> Exercise
Nothing outside the range below should be printed. Output exactly the lines from the line with "From the valence" to the line with "Charge states from", both included.

> Material provided
--------
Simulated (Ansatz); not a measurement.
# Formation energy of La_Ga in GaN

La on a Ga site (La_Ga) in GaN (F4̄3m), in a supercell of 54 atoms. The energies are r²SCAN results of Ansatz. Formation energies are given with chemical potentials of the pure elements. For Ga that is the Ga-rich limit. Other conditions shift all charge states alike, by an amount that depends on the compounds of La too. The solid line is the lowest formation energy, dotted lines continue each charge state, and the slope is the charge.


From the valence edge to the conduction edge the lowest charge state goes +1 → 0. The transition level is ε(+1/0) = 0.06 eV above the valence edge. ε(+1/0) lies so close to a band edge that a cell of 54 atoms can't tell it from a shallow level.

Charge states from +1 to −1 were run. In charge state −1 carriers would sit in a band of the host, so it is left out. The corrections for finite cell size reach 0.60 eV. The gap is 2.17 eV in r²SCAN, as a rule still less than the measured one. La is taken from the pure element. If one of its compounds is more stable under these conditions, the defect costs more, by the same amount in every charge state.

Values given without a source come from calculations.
--------

> Exercise response
From the valence edge to the conduction edge the lowest charge state goes +1 → 0. The transition level is ε(+1/0) = 0.06 eV above the valence edge. ε(+1/0) lies so close to a band edge that a cell of 54 atoms can't tell it from a shallow level.

Charge states from +1 to −1 were run. In charge state −1 carriers would sit in a band of the host, so it is left out. The corrections for finite cell size reach 0.60 eV. The gap is 2.17 eV in r²SCAN, as a rule still less than the measured one. La is taken from the pure element. If one of its compounds is more stable under these conditions, the defect costs more, by the same amount in every charge state.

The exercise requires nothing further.